ASSIGNED TASK:
Stopping right after the line with "(1.209, 1.393, 0.143)", please reproduce the material below exactly from its first line.

▼

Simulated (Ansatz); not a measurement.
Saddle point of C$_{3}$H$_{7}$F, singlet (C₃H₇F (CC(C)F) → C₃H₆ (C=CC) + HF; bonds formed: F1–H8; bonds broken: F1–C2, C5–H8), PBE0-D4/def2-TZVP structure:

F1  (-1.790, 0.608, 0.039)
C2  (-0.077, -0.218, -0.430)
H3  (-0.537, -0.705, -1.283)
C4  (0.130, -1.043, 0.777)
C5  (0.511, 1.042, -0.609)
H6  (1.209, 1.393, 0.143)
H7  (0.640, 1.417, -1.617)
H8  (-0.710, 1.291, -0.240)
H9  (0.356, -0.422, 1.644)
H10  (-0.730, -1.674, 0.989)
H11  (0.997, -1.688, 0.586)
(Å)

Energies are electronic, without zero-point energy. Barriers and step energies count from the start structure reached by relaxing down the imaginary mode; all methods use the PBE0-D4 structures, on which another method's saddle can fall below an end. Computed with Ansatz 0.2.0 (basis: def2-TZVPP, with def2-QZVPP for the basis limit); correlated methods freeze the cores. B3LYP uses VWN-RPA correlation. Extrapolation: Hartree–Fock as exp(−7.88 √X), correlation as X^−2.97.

▲

EXERCISE ANSWER:
Simulated (Ansatz); not a measurement.
Saddle point of C$_{3}$H$_{7}$F, singlet (C₃H₇F (CC(C)F) → C₃H₆ (C=CC) + HF; bonds formed: F1–H8; bonds broken: F1–C2, C5–H8), PBE0-D4/def2-TZVP structure:

F1  (-1.790, 0.608, 0.039)
C2  (-0.077, -0.218, -0.430)
H3  (-0.537, -0.705, -1.283)
C4  (0.130, -1.043, 0.777)
C5  (0.511, 1.042, -0.609)
H6  (1.209, 1.393, 0.143)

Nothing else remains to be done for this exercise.